#####
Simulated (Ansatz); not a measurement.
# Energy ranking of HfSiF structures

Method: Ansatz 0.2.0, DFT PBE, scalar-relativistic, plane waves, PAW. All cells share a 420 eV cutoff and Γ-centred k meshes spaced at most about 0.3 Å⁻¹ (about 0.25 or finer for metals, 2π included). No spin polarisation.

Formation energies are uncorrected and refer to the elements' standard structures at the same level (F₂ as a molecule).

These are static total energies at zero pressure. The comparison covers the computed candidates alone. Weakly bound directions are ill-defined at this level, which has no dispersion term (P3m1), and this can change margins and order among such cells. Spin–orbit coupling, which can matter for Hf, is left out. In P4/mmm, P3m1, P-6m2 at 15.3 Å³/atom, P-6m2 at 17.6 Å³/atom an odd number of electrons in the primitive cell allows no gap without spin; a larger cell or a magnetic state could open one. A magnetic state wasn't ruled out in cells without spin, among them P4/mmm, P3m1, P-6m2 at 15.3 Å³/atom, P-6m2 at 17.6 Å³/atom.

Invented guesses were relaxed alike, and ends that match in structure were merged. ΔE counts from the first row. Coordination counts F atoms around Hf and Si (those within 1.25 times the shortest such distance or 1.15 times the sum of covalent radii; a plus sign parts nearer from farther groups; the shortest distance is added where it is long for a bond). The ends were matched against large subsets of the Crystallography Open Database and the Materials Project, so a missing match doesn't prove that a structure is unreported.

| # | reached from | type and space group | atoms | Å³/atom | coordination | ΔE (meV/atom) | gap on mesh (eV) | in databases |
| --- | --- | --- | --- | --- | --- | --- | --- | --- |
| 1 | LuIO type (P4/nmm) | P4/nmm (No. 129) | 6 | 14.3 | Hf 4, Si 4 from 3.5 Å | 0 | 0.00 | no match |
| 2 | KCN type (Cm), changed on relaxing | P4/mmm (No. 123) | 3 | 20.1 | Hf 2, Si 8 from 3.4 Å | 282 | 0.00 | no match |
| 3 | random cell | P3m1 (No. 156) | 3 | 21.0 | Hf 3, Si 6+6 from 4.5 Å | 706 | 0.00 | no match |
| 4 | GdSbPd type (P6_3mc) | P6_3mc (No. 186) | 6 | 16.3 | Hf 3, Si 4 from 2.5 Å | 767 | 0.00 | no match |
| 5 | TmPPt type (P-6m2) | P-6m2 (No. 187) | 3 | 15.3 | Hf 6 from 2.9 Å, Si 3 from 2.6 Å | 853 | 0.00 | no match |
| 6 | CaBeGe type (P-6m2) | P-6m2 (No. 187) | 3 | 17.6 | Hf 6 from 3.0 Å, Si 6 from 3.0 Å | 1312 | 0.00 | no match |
#####

## Brief
What you give back should be only the lines of the records above, starting at the line with "282 | 0.00 | no match |" and ending at the line with "767 | 0.00 | no match |", restated word for word.

## Solution
| 2 | KCN type (Cm), changed on relaxing | P4/mmm (No. 123) | 3 | 20.1 | Hf 2, Si 8 from 3.4 Å | 282 | 0.00 | no match |
| 3 | random cell | P3m1 (No. 156) | 3 | 21.0 | Hf 3, Si 6+6 from 4.5 Å | 706 | 0.00 | no match |
| 4 | GdSbPd type (P6_3mc) | P6_3mc (No. 186) | 6 | 16.3 | Hf 3, Si 4 from 2.5 Å | 767 | 0.00 | no match |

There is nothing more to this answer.